(Beginning of DATA SUPPLIED)

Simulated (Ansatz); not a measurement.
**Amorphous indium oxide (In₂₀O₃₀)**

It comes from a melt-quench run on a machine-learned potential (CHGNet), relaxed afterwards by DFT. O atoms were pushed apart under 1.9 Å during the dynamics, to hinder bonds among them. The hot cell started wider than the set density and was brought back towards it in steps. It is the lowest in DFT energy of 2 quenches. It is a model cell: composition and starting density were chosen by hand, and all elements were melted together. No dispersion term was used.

(End of DATA SUPPLIED)

## WORK INSTRUCTION
Exact reproduction of the listing above is required.

## EXERCISE OUTPUT
Simulated (Ansatz); not a measurement.
**Amorphous indium oxide (In₂₀O₃₀)**

It comes from a melt-quench run on a machine-learned potential (CHGNet), relaxed afterwards by DFT. O atoms were pushed apart under 1.9 Å during the dynamics, to hinder bonds among them. The hot cell started wider than the set density and was brought back towards it in steps. It is the lowest in DFT energy of 2 quenches. It is a model cell: composition and starting density were chosen by hand, and all elements were melted together. No dispersion term was used.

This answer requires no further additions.